•••••
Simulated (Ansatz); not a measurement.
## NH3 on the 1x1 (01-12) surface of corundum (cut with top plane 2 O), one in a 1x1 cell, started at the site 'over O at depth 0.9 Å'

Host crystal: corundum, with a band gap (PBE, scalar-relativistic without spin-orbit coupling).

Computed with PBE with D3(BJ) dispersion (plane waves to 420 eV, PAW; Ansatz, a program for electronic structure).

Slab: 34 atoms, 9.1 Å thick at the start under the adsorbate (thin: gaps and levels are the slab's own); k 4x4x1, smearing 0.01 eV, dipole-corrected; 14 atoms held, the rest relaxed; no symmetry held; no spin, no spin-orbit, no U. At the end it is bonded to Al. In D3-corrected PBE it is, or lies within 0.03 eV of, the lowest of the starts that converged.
•••••

- **Work order**: Set down each line exactly as it appears, starting at the top of the data and ending at the line containing "Computed with PBE", and include no other lines.

- **Answer area**:
Simulated (Ansatz); not a measurement.
## NH3 on the 1x1 (01-12) surface of corundum (cut with top plane 2 O), one in a 1x1 cell, started at the site 'over O at depth 0.9 Å'

Host crystal: corundum, with a band gap (PBE, scalar-relativistic without spin-orbit coupling).

Computed with PBE with D3(BJ) dispersion (plane waves to 420 eV, PAW; Ansatz, a program for electronic structure).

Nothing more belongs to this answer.